**WORK REQUEST:** I need all of the entries printed exactly.

**DATA UNDER STUDY:**
┌────────

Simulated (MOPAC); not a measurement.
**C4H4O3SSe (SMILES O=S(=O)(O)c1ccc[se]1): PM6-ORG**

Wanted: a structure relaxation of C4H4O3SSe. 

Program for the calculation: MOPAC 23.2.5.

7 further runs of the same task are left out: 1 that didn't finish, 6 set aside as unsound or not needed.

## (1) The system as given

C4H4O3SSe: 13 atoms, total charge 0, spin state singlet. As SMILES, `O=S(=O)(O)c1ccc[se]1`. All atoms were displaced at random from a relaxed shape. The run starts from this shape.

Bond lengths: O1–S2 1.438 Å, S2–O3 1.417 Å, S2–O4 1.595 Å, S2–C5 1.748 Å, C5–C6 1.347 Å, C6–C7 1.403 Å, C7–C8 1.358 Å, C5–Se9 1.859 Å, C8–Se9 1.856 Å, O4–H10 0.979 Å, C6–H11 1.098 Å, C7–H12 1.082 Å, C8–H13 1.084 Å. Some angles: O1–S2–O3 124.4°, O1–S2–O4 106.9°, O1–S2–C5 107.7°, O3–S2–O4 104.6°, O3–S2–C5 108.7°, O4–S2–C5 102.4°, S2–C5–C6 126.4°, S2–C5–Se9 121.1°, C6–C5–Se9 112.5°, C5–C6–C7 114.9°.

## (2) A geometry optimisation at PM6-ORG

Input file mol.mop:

└────────

**RESPONSE BOX:**
Simulated (MOPAC); not a measurement.
**C4H4O3SSe (SMILES O=S(=O)(O)c1ccc[se]1): PM6-ORG**

Wanted: a structure relaxation of C4H4O3SSe. 

Program for the calculation: MOPAC 23.2.5.

7 further runs of the same task are left out: 1 that didn't finish, 6 set aside as unsound or not needed.

## (1) The system as given

C4H4O3SSe: 13 atoms, total charge 0, spin state singlet. As SMILES, `O=S(=O)(O)c1ccc[se]1`. All atoms were displaced at random from a relaxed shape. The run starts from this shape.

Bond lengths: O1–S2 1.438 Å, S2–O3 1.417 Å, S2–O4 1.595 Å, S2–C5 1.748 Å, C5–C6 1.347 Å, C6–C7 1.403 Å, C7–C8 1.358 Å, C5–Se9 1.859 Å, C8–Se9 1.856 Å, O4–H10 0.979 Å, C6–H11 1.098 Å, C7–H12 1.082 Å, C8–H13 1.084 Å. Some angles: O1–S2–O3 124.4°, O1–S2–O4 106.9°, O1–S2–C5 107.7°, O3–S2–O4 104.6°, O3–S2–C5 108.7°, O4–S2–C5 102.4°, S2–C5–C6 126.4°, S2–C5–Se9 121.1°, C6–C5–Se9 112.5°, C5–C6–C7 114.9°.

## (2) A geometry optimisation at PM6-ORG

Input file mol.mop:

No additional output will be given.